# Entries shown
______________________________
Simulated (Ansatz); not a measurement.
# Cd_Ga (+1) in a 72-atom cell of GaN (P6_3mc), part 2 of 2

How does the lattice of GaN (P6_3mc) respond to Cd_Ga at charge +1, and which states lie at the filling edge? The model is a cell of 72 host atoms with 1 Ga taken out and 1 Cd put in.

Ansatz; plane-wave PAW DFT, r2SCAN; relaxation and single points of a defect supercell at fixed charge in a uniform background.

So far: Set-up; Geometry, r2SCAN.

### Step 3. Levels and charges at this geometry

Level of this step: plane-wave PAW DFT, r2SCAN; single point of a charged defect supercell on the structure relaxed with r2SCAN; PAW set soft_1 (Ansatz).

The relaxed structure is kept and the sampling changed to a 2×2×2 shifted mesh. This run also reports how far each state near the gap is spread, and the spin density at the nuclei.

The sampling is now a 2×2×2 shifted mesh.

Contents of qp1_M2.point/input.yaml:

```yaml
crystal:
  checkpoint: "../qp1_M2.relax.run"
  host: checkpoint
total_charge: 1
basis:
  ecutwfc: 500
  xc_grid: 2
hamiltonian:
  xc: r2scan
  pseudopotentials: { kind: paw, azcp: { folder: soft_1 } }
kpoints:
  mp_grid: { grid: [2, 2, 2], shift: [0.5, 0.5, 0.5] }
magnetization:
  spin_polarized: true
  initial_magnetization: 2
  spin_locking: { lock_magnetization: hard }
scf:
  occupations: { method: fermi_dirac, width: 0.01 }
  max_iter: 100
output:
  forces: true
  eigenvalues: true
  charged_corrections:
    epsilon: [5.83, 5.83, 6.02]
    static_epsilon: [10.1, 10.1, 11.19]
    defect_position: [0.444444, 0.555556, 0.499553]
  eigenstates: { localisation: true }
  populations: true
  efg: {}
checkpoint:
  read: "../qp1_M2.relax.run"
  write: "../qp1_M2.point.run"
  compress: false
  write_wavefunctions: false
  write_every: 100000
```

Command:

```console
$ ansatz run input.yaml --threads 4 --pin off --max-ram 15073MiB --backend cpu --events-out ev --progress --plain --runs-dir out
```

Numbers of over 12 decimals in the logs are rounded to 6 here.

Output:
______________________________

# Requirement
Starting with the first line above and ending with the line that holds "### Step 3.", restate each line word for word and add nothing else.

# Task solution
Simulated (Ansatz); not a measurement.
# Cd_Ga (+1) in a 72-atom cell of GaN (P6_3mc), part 2 of 2

How does the lattice of GaN (P6_3mc) respond to Cd_Ga at charge +1, and which states lie at the filling edge? The model is a cell of 72 host atoms with 1 Ga taken out and 1 Cd put in.

Ansatz; plane-wave PAW DFT, r2SCAN; relaxation and single points of a defect supercell at fixed charge in a uniform background.

So far: Set-up; Geometry, r2SCAN.

### Step 3. Levels and charges at this geometry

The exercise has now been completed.